---------------

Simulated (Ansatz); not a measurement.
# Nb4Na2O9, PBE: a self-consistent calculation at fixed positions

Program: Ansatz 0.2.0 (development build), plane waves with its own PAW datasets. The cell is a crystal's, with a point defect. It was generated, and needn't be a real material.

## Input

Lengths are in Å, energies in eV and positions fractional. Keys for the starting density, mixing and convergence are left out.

---------------

For this exercise, restate every record word for word.

Exercise solution ->
Simulated (Ansatz); not a measurement.
# Nb4Na2O9, PBE: a self-consistent calculation at fixed positions

Program: Ansatz 0.2.0 (development build), plane waves with its own PAW datasets. The cell is a crystal's, with a point defect. It was generated, and needn't be a real material.

## Input

Lengths are in Å, energies in eV and positions fractional. Keys for the starting density, mixing and convergence are left out.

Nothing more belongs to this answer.